**Brief:** Please repeat exactly the lines below from the one containing "Calculated with VASP" down to the one containing "The starting structure**", both included, and nothing else.

************

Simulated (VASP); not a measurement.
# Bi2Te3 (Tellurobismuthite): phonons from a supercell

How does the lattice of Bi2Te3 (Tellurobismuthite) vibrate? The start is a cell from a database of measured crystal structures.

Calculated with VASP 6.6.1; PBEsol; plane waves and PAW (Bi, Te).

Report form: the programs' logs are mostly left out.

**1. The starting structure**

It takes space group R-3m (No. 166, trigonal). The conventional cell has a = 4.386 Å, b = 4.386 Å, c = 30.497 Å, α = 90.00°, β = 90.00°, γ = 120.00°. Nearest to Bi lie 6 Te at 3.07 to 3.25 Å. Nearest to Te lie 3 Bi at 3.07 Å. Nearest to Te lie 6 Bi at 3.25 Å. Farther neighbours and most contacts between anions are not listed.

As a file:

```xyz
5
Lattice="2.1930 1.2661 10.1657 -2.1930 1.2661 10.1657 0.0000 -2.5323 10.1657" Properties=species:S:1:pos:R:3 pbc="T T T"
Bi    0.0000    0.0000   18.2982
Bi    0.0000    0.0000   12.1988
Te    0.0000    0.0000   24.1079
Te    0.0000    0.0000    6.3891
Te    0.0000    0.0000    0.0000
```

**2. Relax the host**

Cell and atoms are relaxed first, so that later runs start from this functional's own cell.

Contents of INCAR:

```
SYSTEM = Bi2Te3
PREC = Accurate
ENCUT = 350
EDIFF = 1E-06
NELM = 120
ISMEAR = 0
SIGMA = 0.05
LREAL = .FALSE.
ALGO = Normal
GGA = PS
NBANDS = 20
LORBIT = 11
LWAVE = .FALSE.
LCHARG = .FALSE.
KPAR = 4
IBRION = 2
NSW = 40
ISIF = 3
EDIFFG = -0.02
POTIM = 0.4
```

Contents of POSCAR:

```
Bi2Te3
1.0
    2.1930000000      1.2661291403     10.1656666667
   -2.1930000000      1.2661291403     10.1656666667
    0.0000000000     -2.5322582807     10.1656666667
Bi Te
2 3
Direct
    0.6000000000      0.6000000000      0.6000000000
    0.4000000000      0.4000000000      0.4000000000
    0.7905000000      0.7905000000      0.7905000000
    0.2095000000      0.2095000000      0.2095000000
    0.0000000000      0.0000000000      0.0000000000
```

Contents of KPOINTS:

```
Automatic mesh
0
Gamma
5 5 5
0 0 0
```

************

**Task response:**
Calculated with VASP 6.6.1; PBEsol; plane waves and PAW (Bi, Te).

Report form: the programs' logs are mostly left out.

**1. The starting structure**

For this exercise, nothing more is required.